EXTRACTED ENTRIES:
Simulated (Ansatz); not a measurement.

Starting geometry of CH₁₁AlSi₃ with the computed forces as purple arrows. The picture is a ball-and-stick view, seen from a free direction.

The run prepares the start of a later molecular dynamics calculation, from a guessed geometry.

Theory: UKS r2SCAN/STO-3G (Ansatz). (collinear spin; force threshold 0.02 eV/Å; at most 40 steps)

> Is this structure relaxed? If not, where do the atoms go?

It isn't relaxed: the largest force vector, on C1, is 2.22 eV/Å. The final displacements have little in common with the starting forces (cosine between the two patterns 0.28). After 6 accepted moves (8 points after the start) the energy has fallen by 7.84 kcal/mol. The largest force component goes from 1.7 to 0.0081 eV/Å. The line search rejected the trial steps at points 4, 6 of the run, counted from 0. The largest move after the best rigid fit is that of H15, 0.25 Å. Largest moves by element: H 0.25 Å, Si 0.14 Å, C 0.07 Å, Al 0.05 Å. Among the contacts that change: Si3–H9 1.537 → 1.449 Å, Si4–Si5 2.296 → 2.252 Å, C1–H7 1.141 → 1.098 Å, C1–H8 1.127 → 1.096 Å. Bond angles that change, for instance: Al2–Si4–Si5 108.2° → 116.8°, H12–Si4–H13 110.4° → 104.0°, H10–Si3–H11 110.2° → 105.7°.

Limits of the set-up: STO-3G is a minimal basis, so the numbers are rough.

WORK ORDER: Output only an exact transcription of the lines above from the one with "The run prepares" up to and including the one with "It isn't relaxed: the".

WRITTEN RESPONSE:
The run prepares the start of a later molecular dynamics calculation, from a guessed geometry.

Theory: UKS r2SCAN/STO-3G (Ansatz). (collinear spin; force threshold 0.02 eV/Å; at most 40 steps)

> Is this structure relaxed? If not, where do the atoms go?

It isn't relaxed: the largest force vector, on C1, is 2.22 eV/Å. The final displacements have little in common with the starting forces (cosine between the two patterns 0.28). After 6 accepted moves (8 points after the start) the energy has fallen by 7.84 kcal/mol. The largest force component goes from 1.7 to 0.0081 eV/Å. The line search rejected the trial steps at points 4, 6 of the run, counted from 0. The largest move after the best rigid fit is that of H15, 0.25 Å. Largest moves by element: H 0.25 Å, Si 0.14 Å, C 0.07 Å, Al 0.05 Å. Among the contacts that change: Si3–H9 1.537 → 1.449 Å, Si4–Si5 2.296 → 2.252 Å, C1–H7 1.141 → 1.098 Å, C1–H8 1.127 → 1.096 Å. Bond angles that change, for instance: Al2–Si4–Si5 108.2° → 116.8°, H12–Si4–H13 110.4° → 104.0°, H10–Si3–H11 110.2° → 105.7°.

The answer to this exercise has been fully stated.